* * * *

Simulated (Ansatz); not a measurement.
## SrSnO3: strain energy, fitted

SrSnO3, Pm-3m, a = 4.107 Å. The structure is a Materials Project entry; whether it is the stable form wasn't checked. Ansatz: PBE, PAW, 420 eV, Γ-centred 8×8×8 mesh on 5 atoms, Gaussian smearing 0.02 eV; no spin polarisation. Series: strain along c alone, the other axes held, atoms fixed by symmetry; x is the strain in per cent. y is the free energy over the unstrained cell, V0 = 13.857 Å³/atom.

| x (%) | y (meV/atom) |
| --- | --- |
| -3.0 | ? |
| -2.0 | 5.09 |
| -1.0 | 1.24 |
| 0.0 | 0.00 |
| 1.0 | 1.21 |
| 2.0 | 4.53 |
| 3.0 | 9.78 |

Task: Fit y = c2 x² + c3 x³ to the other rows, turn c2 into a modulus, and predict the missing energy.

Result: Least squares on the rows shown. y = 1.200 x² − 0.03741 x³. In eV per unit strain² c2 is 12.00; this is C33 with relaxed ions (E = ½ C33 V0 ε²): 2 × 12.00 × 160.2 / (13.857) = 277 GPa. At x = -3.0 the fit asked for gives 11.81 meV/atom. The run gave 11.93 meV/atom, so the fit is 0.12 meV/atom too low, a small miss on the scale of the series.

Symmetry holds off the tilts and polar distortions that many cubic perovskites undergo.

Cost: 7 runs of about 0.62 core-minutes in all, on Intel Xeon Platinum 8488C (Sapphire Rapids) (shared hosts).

* * * *

The lines above starting at the one that contains "2.0 | 4.53 |" and ending at the one that contains "Result: Least squares" must be transcribed exactly, and no other lines may appear.

| 2.0 | 4.53 |
| 3.0 | 9.78 |

Task: Fit y = c2 x² + c3 x³ to the other rows, turn c2 into a modulus, and predict the missing energy.

Result: Least squares on the rows shown. y = 1.200 x² − 0.03741 x³. In eV per unit strain² c2 is 12.00; this is C33 with relaxed ions (E = ½ C33 V0 ε²): 2 × 12.00 × 160.2 / (13.857) = 277 GPa. At x = -3.0 the fit asked for gives 11.81 meV/atom. The run gave 11.93 meV/atom, so the fit is 0.12 meV/atom too low, a small miss on the scale of the series.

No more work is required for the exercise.